▸ Assignment
Output the records exactly. Include every line.

▸ Given entries
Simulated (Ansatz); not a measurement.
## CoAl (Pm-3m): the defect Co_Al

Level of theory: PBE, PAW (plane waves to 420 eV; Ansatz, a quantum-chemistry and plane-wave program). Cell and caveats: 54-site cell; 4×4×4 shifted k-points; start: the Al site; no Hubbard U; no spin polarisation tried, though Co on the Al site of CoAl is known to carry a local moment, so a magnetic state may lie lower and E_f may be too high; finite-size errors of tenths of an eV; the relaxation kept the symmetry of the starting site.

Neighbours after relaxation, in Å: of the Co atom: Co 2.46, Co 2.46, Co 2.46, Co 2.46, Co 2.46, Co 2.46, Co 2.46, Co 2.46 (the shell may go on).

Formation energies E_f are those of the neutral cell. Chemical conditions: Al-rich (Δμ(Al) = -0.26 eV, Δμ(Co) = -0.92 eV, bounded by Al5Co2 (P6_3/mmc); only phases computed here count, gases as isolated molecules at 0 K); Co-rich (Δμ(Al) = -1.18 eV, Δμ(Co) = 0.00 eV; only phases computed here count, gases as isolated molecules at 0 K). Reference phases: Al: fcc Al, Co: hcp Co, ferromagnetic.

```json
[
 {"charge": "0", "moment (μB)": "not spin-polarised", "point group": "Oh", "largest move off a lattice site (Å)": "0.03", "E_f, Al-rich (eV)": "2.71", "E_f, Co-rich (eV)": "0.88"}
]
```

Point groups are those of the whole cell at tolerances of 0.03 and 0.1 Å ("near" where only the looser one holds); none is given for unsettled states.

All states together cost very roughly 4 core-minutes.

▸ Task result
Simulated (Ansatz); not a measurement.
## CoAl (Pm-3m): the defect Co_Al

Level of theory: PBE, PAW (plane waves to 420 eV; Ansatz, a quantum-chemistry and plane-wave program). Cell and caveats: 54-site cell; 4×4×4 shifted k-points; start: the Al site; no Hubbard U; no spin polarisation tried, though Co on the Al site of CoAl is known to carry a local moment, so a magnetic state may lie lower and E_f may be too high; finite-size errors of tenths of an eV; the relaxation kept the symmetry of the starting site.

Neighbours after relaxation, in Å: of the Co atom: Co 2.46, Co 2.46, Co 2.46, Co 2.46, Co 2.46, Co 2.46, Co 2.46, Co 2.46 (the shell may go on).

Formation energies E_f are those of the neutral cell. Chemical conditions: Al-rich (Δμ(Al) = -0.26 eV, Δμ(Co) = -0.92 eV, bounded by Al5Co2 (P6_3/mmc); only phases computed here count, gases as isolated molecules at 0 K); Co-rich (Δμ(Al) = -1.18 eV, Δμ(Co) = 0.00 eV; only phases computed here count, gases as isolated molecules at 0 K). Reference phases: Al: fcc Al, Co: hcp Co, ferromagnetic.

```json
[
 {"charge": "0", "moment (μB)": "not spin-polarised", "point group": "Oh", "largest move off a lattice site (Å)": "0.03", "E_f, Al-rich (eV)": "2.71", "E_f, Co-rich (eV)": "0.88"}
]
```

Point groups are those of the whole cell at tolerances of 0.03 and 0.1 Å ("near" where only the looser one holds); none is given for unsettled states.

All states together cost very roughly 4 core-minutes.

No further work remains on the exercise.